EXERCISE —
Every record that follows should appear again in your answer, exactly the same.

DATA SECTION —
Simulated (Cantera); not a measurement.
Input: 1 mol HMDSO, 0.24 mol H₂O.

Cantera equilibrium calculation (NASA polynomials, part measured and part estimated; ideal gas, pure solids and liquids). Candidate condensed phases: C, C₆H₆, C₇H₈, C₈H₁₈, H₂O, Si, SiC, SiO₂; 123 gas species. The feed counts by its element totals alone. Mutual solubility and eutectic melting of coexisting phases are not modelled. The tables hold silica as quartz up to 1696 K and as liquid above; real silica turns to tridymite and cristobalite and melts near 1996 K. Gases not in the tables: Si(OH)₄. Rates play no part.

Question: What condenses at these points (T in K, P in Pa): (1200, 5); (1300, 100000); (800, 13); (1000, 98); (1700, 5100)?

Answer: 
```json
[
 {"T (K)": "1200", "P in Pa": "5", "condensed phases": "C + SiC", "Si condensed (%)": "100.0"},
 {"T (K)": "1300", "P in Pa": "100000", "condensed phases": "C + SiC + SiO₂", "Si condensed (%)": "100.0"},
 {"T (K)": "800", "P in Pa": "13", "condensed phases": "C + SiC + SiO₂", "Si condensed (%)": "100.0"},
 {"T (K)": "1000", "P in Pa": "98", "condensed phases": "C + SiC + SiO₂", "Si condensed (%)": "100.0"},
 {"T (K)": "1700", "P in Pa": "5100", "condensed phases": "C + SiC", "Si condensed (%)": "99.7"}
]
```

YOUR SOLUTION —
Simulated (Cantera); not a measurement.
Input: 1 mol HMDSO, 0.24 mol H₂O.

Cantera equilibrium calculation (NASA polynomials, part measured and part estimated; ideal gas, pure solids and liquids). Candidate condensed phases: C, C₆H₆, C₇H₈, C₈H₁₈, H₂O, Si, SiC, SiO₂; 123 gas species. The feed counts by its element totals alone. Mutual solubility and eutectic melting of coexisting phases are not modelled. The tables hold silica as quartz up to 1696 K and as liquid above; real silica turns to tridymite and cristobalite and melts near 1996 K. Gases not in the tables: Si(OH)₄. Rates play no part.

Question: What condenses at these points (T in K, P in Pa): (1200, 5); (1300, 100000); (800, 13); (1000, 98); (1700, 5100)?

Answer: 
```json
[
 {"T (K)": "1200", "P in Pa": "5", "condensed phases": "C + SiC", "Si condensed (%)": "100.0"},
 {"T (K)": "1300", "P in Pa": "100000", "condensed phases": "C + SiC + SiO₂", "Si condensed (%)": "100.0"},
 {"T (K)": "800", "P in Pa": "13", "condensed phases": "C + SiC + SiO₂", "Si condensed (%)": "100.0"},
 {"T (K)": "1000", "P in Pa": "98", "condensed phases": "C + SiC + SiO₂", "Si condensed (%)": "100.0"},
 {"T (K)": "1700", "P in Pa": "5100", "condensed phases": "C + SiC", "Si condensed (%)": "99.7"}
]
```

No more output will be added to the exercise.